- [Work task] From the opening line of the records through the line bearing "Output of a", set down every line exactly.

··········
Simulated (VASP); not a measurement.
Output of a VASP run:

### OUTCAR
··········

- [Reply]
Simulated (VASP); not a measurement.
Output of a VASP run:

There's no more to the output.